◆ Required action ◆
Would you retype every entry that follows without altering a word?

--------------------------------
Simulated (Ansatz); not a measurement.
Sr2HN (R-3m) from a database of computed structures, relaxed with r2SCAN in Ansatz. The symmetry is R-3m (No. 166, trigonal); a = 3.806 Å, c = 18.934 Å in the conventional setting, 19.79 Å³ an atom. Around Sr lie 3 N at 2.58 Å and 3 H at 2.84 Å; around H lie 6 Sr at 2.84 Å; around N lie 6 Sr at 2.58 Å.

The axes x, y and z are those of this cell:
--------------------------------

◆ Reply ◆
Simulated (Ansatz); not a measurement.
Sr2HN (R-3m) from a database of computed structures, relaxed with r2SCAN in Ansatz. The symmetry is R-3m (No. 166, trigonal); a = 3.806 Å, c = 18.934 Å in the conventional setting, 19.79 Å³ an atom. Around Sr lie 3 N at 2.58 Å and 3 H at 2.84 Å; around H lie 6 Sr at 2.84 Å; around N lie 6 Sr at 2.58 Å.

The axes x, y and z are those of this cell:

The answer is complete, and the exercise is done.